# Activity:
Keep only the lines from the start of the data through the line containing "What do calculations", and output them exactly.

# Extracted entries:
▼

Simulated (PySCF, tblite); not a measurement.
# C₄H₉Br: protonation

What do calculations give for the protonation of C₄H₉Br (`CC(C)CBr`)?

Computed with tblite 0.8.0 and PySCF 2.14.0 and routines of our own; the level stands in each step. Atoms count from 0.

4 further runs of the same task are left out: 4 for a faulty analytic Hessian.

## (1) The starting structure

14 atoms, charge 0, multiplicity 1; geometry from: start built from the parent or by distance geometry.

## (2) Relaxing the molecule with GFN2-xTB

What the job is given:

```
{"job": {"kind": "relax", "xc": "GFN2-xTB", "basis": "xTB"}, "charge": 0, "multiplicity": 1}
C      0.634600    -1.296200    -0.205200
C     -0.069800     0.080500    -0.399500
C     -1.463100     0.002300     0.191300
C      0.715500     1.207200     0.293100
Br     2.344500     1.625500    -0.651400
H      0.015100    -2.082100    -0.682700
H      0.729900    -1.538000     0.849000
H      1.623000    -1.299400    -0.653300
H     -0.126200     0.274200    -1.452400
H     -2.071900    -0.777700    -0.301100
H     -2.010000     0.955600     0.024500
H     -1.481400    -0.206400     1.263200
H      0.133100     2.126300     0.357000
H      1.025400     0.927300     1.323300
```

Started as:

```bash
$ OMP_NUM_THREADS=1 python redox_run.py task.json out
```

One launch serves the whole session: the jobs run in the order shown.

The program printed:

▲

# Exercise answer:
Simulated (PySCF, tblite); not a measurement.
# C₄H₉Br: protonation

What do calculations give for the protonation of C₄H₉Br (`CC(C)CBr`)?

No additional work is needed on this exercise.